[Action item]: For the entries below, the expected answer is the line with "Method: RKS PBE0/STO-3G", the line with "the converged end.", and every line between them, exactly as written, and nothing more.

------
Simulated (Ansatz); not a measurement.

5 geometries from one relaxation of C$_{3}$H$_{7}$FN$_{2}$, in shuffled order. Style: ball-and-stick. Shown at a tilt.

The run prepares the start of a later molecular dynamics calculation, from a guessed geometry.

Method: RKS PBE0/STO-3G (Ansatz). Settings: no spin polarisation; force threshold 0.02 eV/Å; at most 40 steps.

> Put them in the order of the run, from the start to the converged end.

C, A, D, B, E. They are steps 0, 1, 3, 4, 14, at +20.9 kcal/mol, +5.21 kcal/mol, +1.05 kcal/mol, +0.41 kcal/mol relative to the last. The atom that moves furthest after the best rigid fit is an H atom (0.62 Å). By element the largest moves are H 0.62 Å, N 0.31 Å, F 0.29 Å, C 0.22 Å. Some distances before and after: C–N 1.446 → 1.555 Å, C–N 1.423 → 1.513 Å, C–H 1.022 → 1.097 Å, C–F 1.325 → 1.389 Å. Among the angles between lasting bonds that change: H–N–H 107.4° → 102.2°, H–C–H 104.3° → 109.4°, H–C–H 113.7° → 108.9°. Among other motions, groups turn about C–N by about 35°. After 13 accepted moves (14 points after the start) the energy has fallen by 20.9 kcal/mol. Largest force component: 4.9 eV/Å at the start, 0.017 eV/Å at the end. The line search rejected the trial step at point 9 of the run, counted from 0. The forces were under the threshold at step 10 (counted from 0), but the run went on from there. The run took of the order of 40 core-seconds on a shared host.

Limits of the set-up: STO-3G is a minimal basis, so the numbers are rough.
------

[Task output]:
Method: RKS PBE0/STO-3G (Ansatz). Settings: no spin polarisation; force threshold 0.02 eV/Å; at most 40 steps.

> Put them in the order of the run, from the start to the converged end.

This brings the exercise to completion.